WORK ORDER:
Transcribe the material from its first line onward, ending with the line that contains "A calculation, not" and adding nothing beyond it.

DATA FOR REVIEW:
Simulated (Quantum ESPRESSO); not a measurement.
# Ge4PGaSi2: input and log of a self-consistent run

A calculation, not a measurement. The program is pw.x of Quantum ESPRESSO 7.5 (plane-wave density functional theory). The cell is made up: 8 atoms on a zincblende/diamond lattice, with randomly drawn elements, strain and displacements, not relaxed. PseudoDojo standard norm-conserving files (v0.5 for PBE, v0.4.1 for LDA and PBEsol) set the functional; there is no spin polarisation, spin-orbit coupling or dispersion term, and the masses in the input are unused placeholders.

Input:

EXERCISE ANSWER:
Simulated (Quantum ESPRESSO); not a measurement.
# Ge4PGaSi2: input and log of a self-consistent run

A calculation, not a measurement. The program is pw.x of Quantum ESPRESSO 7.5 (plane-wave density functional theory). The cell is made up: 8 atoms on a zincblende/diamond lattice, with randomly drawn elements, strain and displacements, not relaxed. PseudoDojo standard norm-conserving files (v0.5 for PBE, v0.4.1 for LDA and PBEsol) set the functional; there is no spin polarisation, spin-orbit coupling or dispersion term, and the masses in the input are unused placeholders.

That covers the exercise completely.